BRIEF: All of the records must be given again exactly.

RECORDS SUPPLIED:
<<<<
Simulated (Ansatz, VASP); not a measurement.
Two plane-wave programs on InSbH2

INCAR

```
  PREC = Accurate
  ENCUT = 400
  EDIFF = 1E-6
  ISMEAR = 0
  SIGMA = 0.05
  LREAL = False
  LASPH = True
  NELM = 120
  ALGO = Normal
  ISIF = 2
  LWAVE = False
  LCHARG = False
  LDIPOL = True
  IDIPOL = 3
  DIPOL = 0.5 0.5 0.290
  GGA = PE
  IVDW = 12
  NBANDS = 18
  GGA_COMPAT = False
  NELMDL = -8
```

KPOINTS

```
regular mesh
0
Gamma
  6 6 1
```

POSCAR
>>>>

ANSWER AREA:
Simulated (Ansatz, VASP); not a measurement.
Two plane-wave programs on InSbH2

INCAR

```
  PREC = Accurate
  ENCUT = 400
  EDIFF = 1E-6
  ISMEAR = 0
  SIGMA = 0.05
  LREAL = False
  LASPH = True
  NELM = 120
  ALGO = Normal
  ISIF = 2
  LWAVE = False
  LCHARG = False
  LDIPOL = True
  IDIPOL = 3
  DIPOL = 0.5 0.5 0.290
  GGA = PE
  IVDW = 12
  NBANDS = 18
  GGA_COMPAT = False
  NELMDL = -8
```

KPOINTS

```
regular mesh
0
Gamma
  6 6 1
```

POSCAR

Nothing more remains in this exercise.